- _Assignment_: Repeat the records below word for word.

(Beginning of Source data)
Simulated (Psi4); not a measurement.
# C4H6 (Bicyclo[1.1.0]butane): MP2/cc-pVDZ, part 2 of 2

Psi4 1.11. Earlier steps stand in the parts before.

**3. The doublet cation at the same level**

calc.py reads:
(End of Source data)

- _Response_:
Simulated (Psi4); not a measurement.
# C4H6 (Bicyclo[1.1.0]butane): MP2/cc-pVDZ, part 2 of 2

Psi4 1.11. Earlier steps stand in the parts before.

**3. The doublet cation at the same level**

calc.py reads:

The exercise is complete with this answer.